## Supplied records
*-*-*

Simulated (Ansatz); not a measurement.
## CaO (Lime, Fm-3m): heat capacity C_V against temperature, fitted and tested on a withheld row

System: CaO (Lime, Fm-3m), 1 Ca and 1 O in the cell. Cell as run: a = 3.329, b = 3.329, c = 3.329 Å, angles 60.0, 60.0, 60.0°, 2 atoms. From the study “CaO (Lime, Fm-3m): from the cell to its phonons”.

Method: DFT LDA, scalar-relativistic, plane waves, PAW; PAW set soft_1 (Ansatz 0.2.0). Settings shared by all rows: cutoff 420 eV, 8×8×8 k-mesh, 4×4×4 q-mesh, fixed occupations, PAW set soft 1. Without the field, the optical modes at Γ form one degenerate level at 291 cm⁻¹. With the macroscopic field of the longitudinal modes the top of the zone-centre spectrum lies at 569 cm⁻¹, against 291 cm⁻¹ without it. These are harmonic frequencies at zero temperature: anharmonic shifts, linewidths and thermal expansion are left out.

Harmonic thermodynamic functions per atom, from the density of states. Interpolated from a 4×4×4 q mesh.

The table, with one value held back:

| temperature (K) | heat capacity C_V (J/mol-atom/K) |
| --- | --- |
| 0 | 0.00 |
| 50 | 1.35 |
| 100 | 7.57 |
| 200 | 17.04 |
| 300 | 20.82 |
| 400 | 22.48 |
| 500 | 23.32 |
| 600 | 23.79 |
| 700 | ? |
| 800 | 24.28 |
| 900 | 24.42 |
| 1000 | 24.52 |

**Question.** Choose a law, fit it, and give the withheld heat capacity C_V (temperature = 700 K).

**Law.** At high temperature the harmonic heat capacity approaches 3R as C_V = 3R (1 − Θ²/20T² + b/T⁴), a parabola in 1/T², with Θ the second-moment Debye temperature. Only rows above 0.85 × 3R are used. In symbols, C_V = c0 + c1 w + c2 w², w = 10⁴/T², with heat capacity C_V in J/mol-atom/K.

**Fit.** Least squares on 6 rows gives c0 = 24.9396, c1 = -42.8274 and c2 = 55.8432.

*-*-*

## Brief
Using the records above, output exactly the lines from the first through the line that contains "1000 | 24.52 |", with both of those included.

## Written response
Simulated (Ansatz); not a measurement.
## CaO (Lime, Fm-3m): heat capacity C_V against temperature, fitted and tested on a withheld row

System: CaO (Lime, Fm-3m), 1 Ca and 1 O in the cell. Cell as run: a = 3.329, b = 3.329, c = 3.329 Å, angles 60.0, 60.0, 60.0°, 2 atoms. From the study “CaO (Lime, Fm-3m): from the cell to its phonons”.

Method: DFT LDA, scalar-relativistic, plane waves, PAW; PAW set soft_1 (Ansatz 0.2.0). Settings shared by all rows: cutoff 420 eV, 8×8×8 k-mesh, 4×4×4 q-mesh, fixed occupations, PAW set soft 1. Without the field, the optical modes at Γ form one degenerate level at 291 cm⁻¹. With the macroscopic field of the longitudinal modes the top of the zone-centre spectrum lies at 569 cm⁻¹, against 291 cm⁻¹ without it. These are harmonic frequencies at zero temperature: anharmonic shifts, linewidths and thermal expansion are left out.

Harmonic thermodynamic functions per atom, from the density of states. Interpolated from a 4×4×4 q mesh.

The table, with one value held back:

| temperature (K) | heat capacity C_V (J/mol-atom/K) |
| --- | --- |
| 0 | 0.00 |
| 50 | 1.35 |
| 100 | 7.57 |
| 200 | 17.04 |
| 300 | 20.82 |
| 400 | 22.48 |
| 500 | 23.32 |
| 600 | 23.79 |
| 700 | ? |
| 800 | 24.28 |
| 900 | 24.42 |
| 1000 | 24.52 |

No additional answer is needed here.